**Information provided:**
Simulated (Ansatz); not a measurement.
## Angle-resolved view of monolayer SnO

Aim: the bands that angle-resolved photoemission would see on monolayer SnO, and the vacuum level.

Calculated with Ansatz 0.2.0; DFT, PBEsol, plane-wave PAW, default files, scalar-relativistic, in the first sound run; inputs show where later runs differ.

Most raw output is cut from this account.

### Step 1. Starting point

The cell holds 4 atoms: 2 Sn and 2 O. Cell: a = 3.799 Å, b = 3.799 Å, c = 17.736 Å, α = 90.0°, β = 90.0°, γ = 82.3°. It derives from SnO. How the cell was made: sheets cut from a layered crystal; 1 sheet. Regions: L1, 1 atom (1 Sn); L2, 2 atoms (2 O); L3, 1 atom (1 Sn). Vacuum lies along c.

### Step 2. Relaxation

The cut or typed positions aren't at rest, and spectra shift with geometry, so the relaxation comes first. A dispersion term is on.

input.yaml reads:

**Task item:** Transcribe the entries above so that nothing in them differs from the original.

**Written answer:**
Simulated (Ansatz); not a measurement.
## Angle-resolved view of monolayer SnO

Aim: the bands that angle-resolved photoemission would see on monolayer SnO, and the vacuum level.

Calculated with Ansatz 0.2.0; DFT, PBEsol, plane-wave PAW, default files, scalar-relativistic, in the first sound run; inputs show where later runs differ.

Most raw output is cut from this account.

### Step 1. Starting point

The cell holds 4 atoms: 2 Sn and 2 O. Cell: a = 3.799 Å, b = 3.799 Å, c = 17.736 Å, α = 90.0°, β = 90.0°, γ = 82.3°. It derives from SnO. How the cell was made: sheets cut from a layered crystal; 1 sheet. Regions: L1, 1 atom (1 Sn); L2, 2 atoms (2 O); L3, 1 atom (1 Sn). Vacuum lies along c.

### Step 2. Relaxation

The cut or typed positions aren't at rest, and spectra shift with geometry, so the relaxation comes first. A dispersion term is on.

input.yaml reads:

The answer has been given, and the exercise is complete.